» **Records supplied**:
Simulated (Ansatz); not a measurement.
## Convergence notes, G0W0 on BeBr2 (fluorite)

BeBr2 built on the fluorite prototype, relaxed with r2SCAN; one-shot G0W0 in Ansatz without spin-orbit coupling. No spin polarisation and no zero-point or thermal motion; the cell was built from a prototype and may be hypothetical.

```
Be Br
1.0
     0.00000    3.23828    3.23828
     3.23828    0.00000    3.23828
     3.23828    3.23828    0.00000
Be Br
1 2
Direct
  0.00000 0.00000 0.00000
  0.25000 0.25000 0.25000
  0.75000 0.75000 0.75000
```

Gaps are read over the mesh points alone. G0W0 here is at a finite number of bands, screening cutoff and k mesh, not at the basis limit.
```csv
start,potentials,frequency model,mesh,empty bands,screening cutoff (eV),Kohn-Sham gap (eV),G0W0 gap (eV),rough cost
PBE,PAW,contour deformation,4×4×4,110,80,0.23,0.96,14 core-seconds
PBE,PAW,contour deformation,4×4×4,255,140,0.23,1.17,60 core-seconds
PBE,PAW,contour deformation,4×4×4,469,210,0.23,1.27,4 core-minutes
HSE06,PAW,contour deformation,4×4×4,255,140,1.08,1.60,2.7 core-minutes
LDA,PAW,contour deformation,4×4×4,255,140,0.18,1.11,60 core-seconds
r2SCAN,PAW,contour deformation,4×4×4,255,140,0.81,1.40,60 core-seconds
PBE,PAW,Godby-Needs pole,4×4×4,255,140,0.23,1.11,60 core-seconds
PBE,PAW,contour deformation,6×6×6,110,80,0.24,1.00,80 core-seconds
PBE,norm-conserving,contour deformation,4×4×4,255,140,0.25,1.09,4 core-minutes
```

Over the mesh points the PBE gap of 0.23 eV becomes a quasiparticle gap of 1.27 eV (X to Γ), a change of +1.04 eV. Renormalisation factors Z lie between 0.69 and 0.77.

» **Exercise**: Only the lines from the start of the listing through the line with "## Convergence notes, G0W0" should be repeated, each exactly as it stands.

» **Exercise answer**:
Simulated (Ansatz); not a measurement.
## Convergence notes, G0W0 on BeBr2 (fluorite)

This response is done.